--- WORK REQUEST ---
A faithful copy of the entire listing is what is needed.

--- DATA UNDER STUDY ---
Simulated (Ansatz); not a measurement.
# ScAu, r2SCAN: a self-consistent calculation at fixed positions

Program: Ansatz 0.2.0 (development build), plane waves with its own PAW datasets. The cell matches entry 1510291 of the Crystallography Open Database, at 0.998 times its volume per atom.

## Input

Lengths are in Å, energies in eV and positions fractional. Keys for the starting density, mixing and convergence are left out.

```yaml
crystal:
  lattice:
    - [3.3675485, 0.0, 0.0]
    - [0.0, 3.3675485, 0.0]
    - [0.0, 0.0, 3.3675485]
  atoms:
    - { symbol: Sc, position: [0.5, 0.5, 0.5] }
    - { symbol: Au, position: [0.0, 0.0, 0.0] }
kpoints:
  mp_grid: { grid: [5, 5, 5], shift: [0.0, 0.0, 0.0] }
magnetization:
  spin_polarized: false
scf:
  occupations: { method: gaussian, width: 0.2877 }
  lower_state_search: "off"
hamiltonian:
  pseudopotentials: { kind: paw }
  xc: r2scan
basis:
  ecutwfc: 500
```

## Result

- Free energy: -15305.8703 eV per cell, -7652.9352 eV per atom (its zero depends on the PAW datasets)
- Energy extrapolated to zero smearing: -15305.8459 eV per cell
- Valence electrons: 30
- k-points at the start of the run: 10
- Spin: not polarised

--- TASK RESPONSE ---
Simulated (Ansatz); not a measurement.
# ScAu, r2SCAN: a self-consistent calculation at fixed positions

Program: Ansatz 0.2.0 (development build), plane waves with its own PAW datasets. The cell matches entry 1510291 of the Crystallography Open Database, at 0.998 times its volume per atom.

## Input

Lengths are in Å, energies in eV and positions fractional. Keys for the starting density, mixing and convergence are left out.

```yaml
crystal:
  lattice:
    - [3.3675485, 0.0, 0.0]
    - [0.0, 3.3675485, 0.0]
    - [0.0, 0.0, 3.3675485]
  atoms:
    - { symbol: Sc, position: [0.5, 0.5, 0.5] }
    - { symbol: Au, position: [0.0, 0.0, 0.0] }
kpoints:
  mp_grid: { grid: [5, 5, 5], shift: [0.0, 0.0, 0.0] }
magnetization:
  spin_polarized: false
scf:
  occupations: { method: gaussian, width: 0.2877 }
  lower_state_search: "off"
hamiltonian:
  pseudopotentials: { kind: paw }
  xc: r2scan
basis:
  ecutwfc: 500
```

## Result

- Free energy: -15305.8703 eV per cell, -7652.9352 eV per atom (its zero depends on the PAW datasets)
- Energy extrapolated to zero smearing: -15305.8459 eV per cell
- Valence electrons: 30
- k-points at the start of the run: 10
- Spin: not polarised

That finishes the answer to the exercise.